◇ ◇ ◇ ◇

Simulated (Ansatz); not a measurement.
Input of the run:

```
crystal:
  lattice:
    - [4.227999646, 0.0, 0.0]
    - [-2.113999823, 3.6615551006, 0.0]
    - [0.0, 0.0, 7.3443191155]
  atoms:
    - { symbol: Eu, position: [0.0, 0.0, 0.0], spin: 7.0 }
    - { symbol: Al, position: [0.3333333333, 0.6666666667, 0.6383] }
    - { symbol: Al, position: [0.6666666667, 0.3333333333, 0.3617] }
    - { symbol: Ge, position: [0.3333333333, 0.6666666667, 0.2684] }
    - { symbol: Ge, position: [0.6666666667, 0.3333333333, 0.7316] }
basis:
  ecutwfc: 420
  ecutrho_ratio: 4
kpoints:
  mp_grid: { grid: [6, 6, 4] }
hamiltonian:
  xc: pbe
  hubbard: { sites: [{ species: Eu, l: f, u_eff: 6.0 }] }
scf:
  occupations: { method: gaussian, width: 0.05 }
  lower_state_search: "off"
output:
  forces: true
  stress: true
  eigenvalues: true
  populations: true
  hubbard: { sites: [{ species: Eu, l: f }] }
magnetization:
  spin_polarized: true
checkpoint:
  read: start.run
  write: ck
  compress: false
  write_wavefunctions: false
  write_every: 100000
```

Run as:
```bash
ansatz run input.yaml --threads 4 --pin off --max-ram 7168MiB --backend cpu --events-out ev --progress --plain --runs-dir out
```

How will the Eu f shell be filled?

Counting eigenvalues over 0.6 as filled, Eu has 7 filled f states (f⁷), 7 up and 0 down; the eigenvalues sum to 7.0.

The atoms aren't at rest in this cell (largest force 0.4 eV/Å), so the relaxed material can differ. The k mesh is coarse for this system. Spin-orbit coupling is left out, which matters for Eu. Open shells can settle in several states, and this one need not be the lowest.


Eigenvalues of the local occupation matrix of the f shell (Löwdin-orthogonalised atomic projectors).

◇ ◇ ◇ ◇

● Exercise:
Return exactly, and only, the lines above starting at the line that contains "How will the Eu f shell be filled?" and ending at the line that contains "The atoms aren't".

● Solution:
How will the Eu f shell be filled?

Counting eigenvalues over 0.6 as filled, Eu has 7 filled f states (f⁷), 7 up and 0 down; the eigenvalues sum to 7.0.

The atoms aren't at rest in this cell (largest force 0.4 eV/Å), so the relaxed material can differ. The k mesh is coarse for this system. Spin-orbit coupling is left out, which matters for Eu. Open shells can settle in several states, and this one need not be the lowest.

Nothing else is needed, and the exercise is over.